# Assigned task:
Return the whole listing exactly as written.

═════ Data excerpts ═════
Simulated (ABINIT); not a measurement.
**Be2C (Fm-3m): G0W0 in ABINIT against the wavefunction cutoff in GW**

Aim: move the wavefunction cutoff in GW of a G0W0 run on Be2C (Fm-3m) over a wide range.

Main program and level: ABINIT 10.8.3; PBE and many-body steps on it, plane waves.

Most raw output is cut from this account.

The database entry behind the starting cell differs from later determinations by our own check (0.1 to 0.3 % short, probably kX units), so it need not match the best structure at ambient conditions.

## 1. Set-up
═════

# Task output:
Simulated (ABINIT); not a measurement.
**Be2C (Fm-3m): G0W0 in ABINIT against the wavefunction cutoff in GW**

Aim: move the wavefunction cutoff in GW of a G0W0 run on Be2C (Fm-3m) over a wide range.

Main program and level: ABINIT 10.8.3; PBE and many-body steps on it, plane waves.

Most raw output is cut from this account.

The database entry behind the starting cell differs from later determinations by our own check (0.1 to 0.3 % short, probably kX units), so it need not match the best structure at ambient conditions.

## 1. Set-up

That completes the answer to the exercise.